▶ **Brief**
Stopping right after the line with "# Second-order quadrupolar", please reproduce the material below exactly from its first line.

▶ **Extracted information**
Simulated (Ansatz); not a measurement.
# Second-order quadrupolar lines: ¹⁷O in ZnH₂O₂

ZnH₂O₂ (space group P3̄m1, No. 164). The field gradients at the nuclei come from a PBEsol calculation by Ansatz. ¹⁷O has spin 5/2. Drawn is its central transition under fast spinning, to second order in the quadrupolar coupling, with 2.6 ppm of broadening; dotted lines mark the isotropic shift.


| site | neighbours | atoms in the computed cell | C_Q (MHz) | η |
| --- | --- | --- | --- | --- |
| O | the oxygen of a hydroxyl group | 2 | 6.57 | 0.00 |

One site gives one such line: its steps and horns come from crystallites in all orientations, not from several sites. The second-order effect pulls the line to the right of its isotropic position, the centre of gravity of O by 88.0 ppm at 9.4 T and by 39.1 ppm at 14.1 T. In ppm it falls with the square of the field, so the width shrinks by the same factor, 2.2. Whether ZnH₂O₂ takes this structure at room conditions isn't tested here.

▶ **Task result**
Simulated (Ansatz); not a measurement.
# Second-order quadrupolar lines: ¹⁷O in ZnH₂O₂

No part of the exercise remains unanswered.